# [Work order]
Copy verbatim the material from its first line to the line that holds "Task: Set up", including that line.

-.-.-

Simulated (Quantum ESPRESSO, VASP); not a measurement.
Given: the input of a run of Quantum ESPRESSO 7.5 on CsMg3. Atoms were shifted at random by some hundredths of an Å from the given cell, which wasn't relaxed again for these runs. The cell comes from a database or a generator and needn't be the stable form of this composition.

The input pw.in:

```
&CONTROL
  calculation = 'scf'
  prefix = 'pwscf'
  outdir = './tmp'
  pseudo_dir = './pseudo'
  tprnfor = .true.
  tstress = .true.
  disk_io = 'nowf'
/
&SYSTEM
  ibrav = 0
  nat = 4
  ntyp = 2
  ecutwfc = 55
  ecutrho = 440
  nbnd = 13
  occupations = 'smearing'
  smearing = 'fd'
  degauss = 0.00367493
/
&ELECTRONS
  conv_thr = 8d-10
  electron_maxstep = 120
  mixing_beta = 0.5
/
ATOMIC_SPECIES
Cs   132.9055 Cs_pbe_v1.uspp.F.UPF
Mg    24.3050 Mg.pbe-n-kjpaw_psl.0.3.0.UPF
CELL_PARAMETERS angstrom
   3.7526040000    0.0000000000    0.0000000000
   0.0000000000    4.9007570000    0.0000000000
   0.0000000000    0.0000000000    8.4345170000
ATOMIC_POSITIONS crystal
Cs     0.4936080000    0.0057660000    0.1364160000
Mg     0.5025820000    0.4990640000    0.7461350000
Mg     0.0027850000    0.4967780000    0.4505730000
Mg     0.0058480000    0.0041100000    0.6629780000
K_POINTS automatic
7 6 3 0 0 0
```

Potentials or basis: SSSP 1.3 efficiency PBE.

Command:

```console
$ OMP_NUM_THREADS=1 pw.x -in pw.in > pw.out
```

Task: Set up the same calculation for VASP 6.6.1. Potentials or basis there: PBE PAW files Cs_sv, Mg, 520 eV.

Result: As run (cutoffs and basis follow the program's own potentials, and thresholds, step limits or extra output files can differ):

-.-.-

# [Written solution]
Simulated (Quantum ESPRESSO, VASP); not a measurement.
Given: the input of a run of Quantum ESPRESSO 7.5 on CsMg3. Atoms were shifted at random by some hundredths of an Å from the given cell, which wasn't relaxed again for these runs. The cell comes from a database or a generator and needn't be the stable form of this composition.

The input pw.in:

```
&CONTROL
  calculation = 'scf'
  prefix = 'pwscf'
  outdir = './tmp'
  pseudo_dir = './pseudo'
  tprnfor = .true.
  tstress = .true.
  disk_io = 'nowf'
/
&SYSTEM
  ibrav = 0
  nat = 4
  ntyp = 2
  ecutwfc = 55
  ecutrho = 440
  nbnd = 13
  occupations = 'smearing'
  smearing = 'fd'
  degauss = 0.00367493
/
&ELECTRONS
  conv_thr = 8d-10
  electron_maxstep = 120
  mixing_beta = 0.5
/
ATOMIC_SPECIES
Cs   132.9055 Cs_pbe_v1.uspp.F.UPF
Mg    24.3050 Mg.pbe-n-kjpaw_psl.0.3.0.UPF
CELL_PARAMETERS angstrom
   3.7526040000    0.0000000000    0.0000000000
   0.0000000000    4.9007570000    0.0000000000
   0.0000000000    0.0000000000    8.4345170000
ATOMIC_POSITIONS crystal
Cs     0.4936080000    0.0057660000    0.1364160000
Mg     0.5025820000    0.4990640000    0.7461350000
Mg     0.0027850000    0.4967780000    0.4505730000
Mg     0.0058480000    0.0041100000    0.6629780000
K_POINTS automatic
7 6 3 0 0 0
```

Potentials or basis: SSSP 1.3 efficiency PBE.

Command:

```console
$ OMP_NUM_THREADS=1 pw.x -in pw.in > pw.out
```

Task: Set up the same calculation for VASP 6.6.1. Potentials or basis there: PBE PAW files Cs_sv, Mg, 520 eV.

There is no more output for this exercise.